____________________
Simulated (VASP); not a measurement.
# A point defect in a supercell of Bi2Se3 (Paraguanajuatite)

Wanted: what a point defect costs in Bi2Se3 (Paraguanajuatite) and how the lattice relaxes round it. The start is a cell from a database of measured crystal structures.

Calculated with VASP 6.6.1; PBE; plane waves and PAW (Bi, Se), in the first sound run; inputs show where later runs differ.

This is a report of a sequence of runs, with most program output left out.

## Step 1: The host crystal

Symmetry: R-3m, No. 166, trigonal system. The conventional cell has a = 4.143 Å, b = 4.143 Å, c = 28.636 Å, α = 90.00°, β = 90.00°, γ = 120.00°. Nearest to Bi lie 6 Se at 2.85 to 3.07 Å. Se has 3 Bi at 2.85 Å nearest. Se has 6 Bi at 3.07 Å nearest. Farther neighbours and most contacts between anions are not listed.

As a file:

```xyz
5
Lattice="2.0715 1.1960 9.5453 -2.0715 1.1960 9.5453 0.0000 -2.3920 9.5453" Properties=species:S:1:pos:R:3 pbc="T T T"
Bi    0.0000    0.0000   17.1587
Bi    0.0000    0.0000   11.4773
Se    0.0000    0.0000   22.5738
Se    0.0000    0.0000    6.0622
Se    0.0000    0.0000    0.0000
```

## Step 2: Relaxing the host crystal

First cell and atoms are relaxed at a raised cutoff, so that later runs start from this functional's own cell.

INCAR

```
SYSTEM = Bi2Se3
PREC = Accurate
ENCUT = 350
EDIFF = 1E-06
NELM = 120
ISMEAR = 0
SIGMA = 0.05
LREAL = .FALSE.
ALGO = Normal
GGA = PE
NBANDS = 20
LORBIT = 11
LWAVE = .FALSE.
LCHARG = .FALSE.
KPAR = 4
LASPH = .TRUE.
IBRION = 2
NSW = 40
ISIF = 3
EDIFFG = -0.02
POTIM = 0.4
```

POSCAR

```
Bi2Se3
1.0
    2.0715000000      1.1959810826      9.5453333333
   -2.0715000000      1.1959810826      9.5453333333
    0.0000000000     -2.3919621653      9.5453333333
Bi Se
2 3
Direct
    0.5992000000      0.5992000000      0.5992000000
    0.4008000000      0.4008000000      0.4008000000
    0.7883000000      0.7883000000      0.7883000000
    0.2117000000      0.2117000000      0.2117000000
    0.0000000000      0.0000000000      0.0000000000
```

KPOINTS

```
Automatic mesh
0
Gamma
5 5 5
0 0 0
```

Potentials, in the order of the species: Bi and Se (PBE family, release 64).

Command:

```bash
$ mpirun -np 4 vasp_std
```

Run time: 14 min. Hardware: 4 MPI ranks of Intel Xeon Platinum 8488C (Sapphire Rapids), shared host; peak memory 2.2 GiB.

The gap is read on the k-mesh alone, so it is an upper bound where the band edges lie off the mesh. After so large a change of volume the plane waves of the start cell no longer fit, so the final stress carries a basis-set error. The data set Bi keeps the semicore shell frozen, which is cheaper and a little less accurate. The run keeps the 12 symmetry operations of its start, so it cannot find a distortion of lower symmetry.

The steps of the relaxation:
____________________

▶ WORK ORDER
Copy, exactly and only, the lines above that begin with the one containing "# A point defect" and finish with the one containing "## Step 1: The host crystal".

▶ TASK RESULT
# A point defect in a supercell of Bi2Se3 (Paraguanajuatite)

Wanted: what a point defect costs in Bi2Se3 (Paraguanajuatite) and how the lattice relaxes round it. The start is a cell from a database of measured crystal structures.

Calculated with VASP 6.6.1; PBE; plane waves and PAW (Bi, Se), in the first sound run; inputs show where later runs differ.

This is a report of a sequence of runs, with most program output left out.

## Step 1: The host crystal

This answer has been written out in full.